**DATA RECORDS**:
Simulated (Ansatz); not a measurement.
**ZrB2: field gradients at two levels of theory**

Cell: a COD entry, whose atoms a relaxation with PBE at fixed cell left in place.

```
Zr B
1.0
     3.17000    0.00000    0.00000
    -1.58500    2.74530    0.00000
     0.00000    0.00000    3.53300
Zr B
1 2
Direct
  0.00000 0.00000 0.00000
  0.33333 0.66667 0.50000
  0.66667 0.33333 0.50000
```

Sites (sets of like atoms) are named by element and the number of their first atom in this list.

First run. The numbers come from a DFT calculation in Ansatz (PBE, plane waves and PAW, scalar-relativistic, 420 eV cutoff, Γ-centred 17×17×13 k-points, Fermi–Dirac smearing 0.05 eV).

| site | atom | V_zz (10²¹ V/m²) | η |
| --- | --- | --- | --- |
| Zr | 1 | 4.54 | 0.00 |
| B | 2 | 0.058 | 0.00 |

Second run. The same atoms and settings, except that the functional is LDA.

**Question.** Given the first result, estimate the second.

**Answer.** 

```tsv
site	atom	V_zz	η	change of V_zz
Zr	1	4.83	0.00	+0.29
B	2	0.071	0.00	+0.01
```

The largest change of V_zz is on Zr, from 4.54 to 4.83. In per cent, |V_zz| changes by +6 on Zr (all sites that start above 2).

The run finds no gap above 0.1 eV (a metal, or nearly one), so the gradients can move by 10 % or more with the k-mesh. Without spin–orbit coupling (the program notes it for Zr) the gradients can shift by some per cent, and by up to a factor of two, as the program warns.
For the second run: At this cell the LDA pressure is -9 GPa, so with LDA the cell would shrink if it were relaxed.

**ASSIGNMENT**: Write down again, exactly as given, only the lines above that fall from the line with "Cell: a COD" to the line with "Sites (sets of", inclusive.

**TASK RESPONSE**:
Cell: a COD entry, whose atoms a relaxation with PBE at fixed cell left in place.

```
Zr B
1.0
     3.17000    0.00000    0.00000
    -1.58500    2.74530    0.00000
     0.00000    0.00000    3.53300
Zr B
1 2
Direct
  0.00000 0.00000 0.00000
  0.33333 0.66667 0.50000
  0.66667 0.33333 0.50000
```

Sites (sets of like atoms) are named by element and the number of their first atom in this list.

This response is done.